(Extracted material)

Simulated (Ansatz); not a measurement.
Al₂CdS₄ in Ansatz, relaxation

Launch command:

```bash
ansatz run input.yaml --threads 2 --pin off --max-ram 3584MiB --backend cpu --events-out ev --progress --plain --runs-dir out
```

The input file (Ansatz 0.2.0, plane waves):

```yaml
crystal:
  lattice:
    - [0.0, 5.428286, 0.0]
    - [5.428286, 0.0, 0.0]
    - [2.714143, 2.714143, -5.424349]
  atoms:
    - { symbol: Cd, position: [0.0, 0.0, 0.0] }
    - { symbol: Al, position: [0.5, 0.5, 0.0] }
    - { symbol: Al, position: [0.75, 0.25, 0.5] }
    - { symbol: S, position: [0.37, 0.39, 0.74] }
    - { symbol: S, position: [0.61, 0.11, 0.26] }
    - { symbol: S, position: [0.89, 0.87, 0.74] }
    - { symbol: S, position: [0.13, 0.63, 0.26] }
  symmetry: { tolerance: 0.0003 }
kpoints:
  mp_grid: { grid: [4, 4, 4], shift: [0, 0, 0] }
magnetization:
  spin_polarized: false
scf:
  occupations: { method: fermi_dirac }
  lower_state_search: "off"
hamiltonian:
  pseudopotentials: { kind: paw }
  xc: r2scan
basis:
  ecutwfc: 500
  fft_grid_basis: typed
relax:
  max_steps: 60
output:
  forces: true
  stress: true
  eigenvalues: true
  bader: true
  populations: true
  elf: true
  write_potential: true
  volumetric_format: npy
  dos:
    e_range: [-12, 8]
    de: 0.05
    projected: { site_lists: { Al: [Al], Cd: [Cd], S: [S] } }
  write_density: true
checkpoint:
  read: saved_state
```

(End Extracted material)

Exactly as they appear above, transcribe the records in full.

# Written response
Simulated (Ansatz); not a measurement.
Al₂CdS₄ in Ansatz, relaxation

Launch command:

```bash
ansatz run input.yaml --threads 2 --pin off --max-ram 3584MiB --backend cpu --events-out ev --progress --plain --runs-dir out
```

The input file (Ansatz 0.2.0, plane waves):

```yaml
crystal:
  lattice:
    - [0.0, 5.428286, 0.0]
    - [5.428286, 0.0, 0.0]
    - [2.714143, 2.714143, -5.424349]
  atoms:
    - { symbol: Cd, position: [0.0, 0.0, 0.0] }
    - { symbol: Al, position: [0.5, 0.5, 0.0] }
    - { symbol: Al, position: [0.75, 0.25, 0.5] }
    - { symbol: S, position: [0.37, 0.39, 0.74] }
    - { symbol: S, position: [0.61, 0.11, 0.26] }
    - { symbol: S, position: [0.89, 0.87, 0.74] }
    - { symbol: S, position: [0.13, 0.63, 0.26] }
  symmetry: { tolerance: 0.0003 }
kpoints:
  mp_grid: { grid: [4, 4, 4], shift: [0, 0, 0] }
magnetization:
  spin_polarized: false
scf:
  occupations: { method: fermi_dirac }
  lower_state_search: "off"
hamiltonian:
  pseudopotentials: { kind: paw }
  xc: r2scan
basis:
  ecutwfc: 500
  fft_grid_basis: typed
relax:
  max_steps: 60
output:
  forces: true
  stress: true
  eigenvalues: true
  bader: true
  populations: true
  elf: true
  write_potential: true
  volumetric_format: npy
  dos:
    e_range: [-12, 8]
    de: 0.05
    projected: { site_lists: { Al: [Al], Cd: [Cd], S: [S] } }
  write_density: true
checkpoint:
  read: saved_state
```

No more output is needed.